=== THE DATA ===

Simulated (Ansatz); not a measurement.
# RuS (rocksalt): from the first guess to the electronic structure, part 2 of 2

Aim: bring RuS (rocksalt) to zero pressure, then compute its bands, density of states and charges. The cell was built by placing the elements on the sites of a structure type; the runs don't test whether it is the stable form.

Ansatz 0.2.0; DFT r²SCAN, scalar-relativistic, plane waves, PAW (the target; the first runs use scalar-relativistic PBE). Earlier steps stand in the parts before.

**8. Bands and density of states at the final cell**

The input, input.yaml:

===

# ACTION ITEM:
The listing must be repeated in full, with nothing altered.

# REPLY:
Simulated (Ansatz); not a measurement.
# RuS (rocksalt): from the first guess to the electronic structure, part 2 of 2

Aim: bring RuS (rocksalt) to zero pressure, then compute its bands, density of states and charges. The cell was built by placing the elements on the sites of a structure type; the runs don't test whether it is the stable form.

Ansatz 0.2.0; DFT r²SCAN, scalar-relativistic, plane waves, PAW (the target; the first runs use scalar-relativistic PBE). Earlier steps stand in the parts before.

**8. Bands and density of states at the final cell**

The input, input.yaml:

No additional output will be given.